GIVEN ENTRIES:
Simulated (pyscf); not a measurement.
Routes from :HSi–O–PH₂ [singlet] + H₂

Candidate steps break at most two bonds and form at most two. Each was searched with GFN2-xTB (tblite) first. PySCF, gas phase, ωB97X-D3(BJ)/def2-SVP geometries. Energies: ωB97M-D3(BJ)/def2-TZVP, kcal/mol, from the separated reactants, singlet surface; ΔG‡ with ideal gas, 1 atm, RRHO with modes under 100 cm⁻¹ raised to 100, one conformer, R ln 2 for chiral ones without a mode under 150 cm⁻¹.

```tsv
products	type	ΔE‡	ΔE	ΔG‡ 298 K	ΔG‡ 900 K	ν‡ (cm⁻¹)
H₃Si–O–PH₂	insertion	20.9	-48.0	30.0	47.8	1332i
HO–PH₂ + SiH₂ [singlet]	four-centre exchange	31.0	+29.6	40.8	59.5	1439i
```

TASK ITEM: The output must reproduce the whole listing without a single change.

EXERCISE ANSWER:
Simulated (pyscf); not a measurement.
Routes from :HSi–O–PH₂ [singlet] + H₂

Candidate steps break at most two bonds and form at most two. Each was searched with GFN2-xTB (tblite) first. PySCF, gas phase, ωB97X-D3(BJ)/def2-SVP geometries. Energies: ωB97M-D3(BJ)/def2-TZVP, kcal/mol, from the separated reactants, singlet surface; ΔG‡ with ideal gas, 1 atm, RRHO with modes under 100 cm⁻¹ raised to 100, one conformer, R ln 2 for chiral ones without a mode under 150 cm⁻¹.

```tsv
products	type	ΔE‡	ΔE	ΔG‡ 298 K	ΔG‡ 900 K	ν‡ (cm⁻¹)
H₃Si–O–PH₂	insertion	20.9	-48.0	30.0	47.8	1332i
HO–PH₂ + SiH₂ [singlet]	four-centre exchange	31.0	+29.6	40.8	59.5	1439i
```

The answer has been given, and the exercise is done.